» **Brief**:
Set down the full data below exactly as given, please.

▼▼▼
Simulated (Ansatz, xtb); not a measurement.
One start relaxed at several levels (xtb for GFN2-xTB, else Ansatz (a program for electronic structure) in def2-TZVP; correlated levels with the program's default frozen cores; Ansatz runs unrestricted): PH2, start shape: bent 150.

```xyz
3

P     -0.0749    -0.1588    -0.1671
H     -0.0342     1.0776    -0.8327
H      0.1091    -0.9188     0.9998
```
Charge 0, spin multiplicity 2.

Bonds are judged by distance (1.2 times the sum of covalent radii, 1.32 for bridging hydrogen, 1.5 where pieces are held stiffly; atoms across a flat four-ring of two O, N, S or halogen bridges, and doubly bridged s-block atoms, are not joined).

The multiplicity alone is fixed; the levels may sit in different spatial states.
▲▲▲

» **Problem solution**:
Simulated (Ansatz, xtb); not a measurement.
One start relaxed at several levels (xtb for GFN2-xTB, else Ansatz (a program for electronic structure) in def2-TZVP; correlated levels with the program's default frozen cores; Ansatz runs unrestricted): PH2, start shape: bent 150.

```xyz
3

P     -0.0749    -0.1588    -0.1671
H     -0.0342     1.0776    -0.8327
H      0.1091    -0.9188     0.9998
```
Charge 0, spin multiplicity 2.

Bonds are judged by distance (1.2 times the sum of covalent radii, 1.32 for bridging hydrogen, 1.5 where pieces are held stiffly; atoms across a flat four-ring of two O, N, S or halogen bridges, and doubly bridged s-block atoms, are not joined).

The multiplicity alone is fixed; the levels may sit in different spatial states.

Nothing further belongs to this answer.